(Beginning of INFORMATION SHOWN)

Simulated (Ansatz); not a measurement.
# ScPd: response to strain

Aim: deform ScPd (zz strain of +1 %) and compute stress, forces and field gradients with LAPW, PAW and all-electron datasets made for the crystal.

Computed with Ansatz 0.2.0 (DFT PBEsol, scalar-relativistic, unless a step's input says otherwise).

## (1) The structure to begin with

(End of INFORMATION SHOWN)

WORK ITEM
Set down the records again in full. Match them exactly.

RESPONSE AREA
Simulated (Ansatz); not a measurement.
# ScPd: response to strain

Aim: deform ScPd (zz strain of +1 %) and compute stress, forces and field gradients with LAPW, PAW and all-electron datasets made for the crystal.

Computed with Ansatz 0.2.0 (DFT PBEsol, scalar-relativistic, unless a step's input says otherwise).

## (1) The structure to begin with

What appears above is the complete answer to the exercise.